Brief =
Every record must be repeated precisely as it stands.

Information given =
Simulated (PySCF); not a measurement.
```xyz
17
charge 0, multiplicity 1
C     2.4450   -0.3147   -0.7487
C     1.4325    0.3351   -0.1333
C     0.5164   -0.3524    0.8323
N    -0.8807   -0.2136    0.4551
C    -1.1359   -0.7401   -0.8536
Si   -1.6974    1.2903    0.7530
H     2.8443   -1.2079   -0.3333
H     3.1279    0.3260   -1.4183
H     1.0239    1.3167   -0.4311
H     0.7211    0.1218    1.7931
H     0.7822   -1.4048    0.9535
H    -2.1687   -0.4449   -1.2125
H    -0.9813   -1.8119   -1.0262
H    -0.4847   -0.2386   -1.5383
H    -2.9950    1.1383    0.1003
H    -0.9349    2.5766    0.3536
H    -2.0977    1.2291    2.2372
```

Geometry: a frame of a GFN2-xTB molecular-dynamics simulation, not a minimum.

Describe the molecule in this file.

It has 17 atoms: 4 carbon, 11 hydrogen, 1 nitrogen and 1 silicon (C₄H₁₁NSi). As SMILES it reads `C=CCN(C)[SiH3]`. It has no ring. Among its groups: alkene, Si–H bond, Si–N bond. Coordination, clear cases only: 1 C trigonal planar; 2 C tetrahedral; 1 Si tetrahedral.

Reply =
Simulated (PySCF); not a measurement.
```xyz
17
charge 0, multiplicity 1
C     2.4450   -0.3147   -0.7487
C     1.4325    0.3351   -0.1333
C     0.5164   -0.3524    0.8323
N    -0.8807   -0.2136    0.4551
C    -1.1359   -0.7401   -0.8536
Si   -1.6974    1.2903    0.7530
H     2.8443   -1.2079   -0.3333
H     3.1279    0.3260   -1.4183
H     1.0239    1.3167   -0.4311
H     0.7211    0.1218    1.7931
H     0.7822   -1.4048    0.9535
H    -2.1687   -0.4449   -1.2125
H    -0.9813   -1.8119   -1.0262
H    -0.4847   -0.2386   -1.5383
H    -2.9950    1.1383    0.1003
H    -0.9349    2.5766    0.3536
H    -2.0977    1.2291    2.2372
```

Geometry: a frame of a GFN2-xTB molecular-dynamics simulation, not a minimum.

Describe the molecule in this file.

It has 17 atoms: 4 carbon, 11 hydrogen, 1 nitrogen and 1 silicon (C₄H₁₁NSi). As SMILES it reads `C=CCN(C)[SiH3]`. It has no ring. Among its groups: alkene, Si–H bond, Si–N bond. Coordination, clear cases only: 1 C trigonal planar; 2 C tetrahedral; 1 Si tetrahedral.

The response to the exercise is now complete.